EXERCISE :: Could you please retype all of the data below exactly?

INFORMATION GIVEN ::
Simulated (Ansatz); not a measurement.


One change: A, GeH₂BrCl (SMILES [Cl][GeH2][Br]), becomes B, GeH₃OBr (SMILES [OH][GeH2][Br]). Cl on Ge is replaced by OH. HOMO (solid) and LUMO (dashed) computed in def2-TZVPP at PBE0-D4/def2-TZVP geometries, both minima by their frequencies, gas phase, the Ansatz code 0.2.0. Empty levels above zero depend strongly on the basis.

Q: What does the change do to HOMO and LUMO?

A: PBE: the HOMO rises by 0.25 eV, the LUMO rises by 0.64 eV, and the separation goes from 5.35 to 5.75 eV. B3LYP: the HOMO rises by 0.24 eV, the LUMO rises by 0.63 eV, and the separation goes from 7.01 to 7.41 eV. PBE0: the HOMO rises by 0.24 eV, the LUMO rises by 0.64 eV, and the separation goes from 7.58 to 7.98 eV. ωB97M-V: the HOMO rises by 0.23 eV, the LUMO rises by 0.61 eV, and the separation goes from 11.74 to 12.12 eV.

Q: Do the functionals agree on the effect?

TASK ANSWER ::
Simulated (Ansatz); not a measurement.


One change: A, GeH₂BrCl (SMILES [Cl][GeH2][Br]), becomes B, GeH₃OBr (SMILES [OH][GeH2][Br]). Cl on Ge is replaced by OH. HOMO (solid) and LUMO (dashed) computed in def2-TZVPP at PBE0-D4/def2-TZVP geometries, both minima by their frequencies, gas phase, the Ansatz code 0.2.0. Empty levels above zero depend strongly on the basis.

Q: What does the change do to HOMO and LUMO?

A: PBE: the HOMO rises by 0.25 eV, the LUMO rises by 0.64 eV, and the separation goes from 5.35 to 5.75 eV. B3LYP: the HOMO rises by 0.24 eV, the LUMO rises by 0.63 eV, and the separation goes from 7.01 to 7.41 eV. PBE0: the HOMO rises by 0.24 eV, the LUMO rises by 0.64 eV, and the separation goes from 7.58 to 7.98 eV. ωB97M-V: the HOMO rises by 0.23 eV, the LUMO rises by 0.61 eV, and the separation goes from 11.74 to 12.12 eV.

Q: Do the functionals agree on the effect?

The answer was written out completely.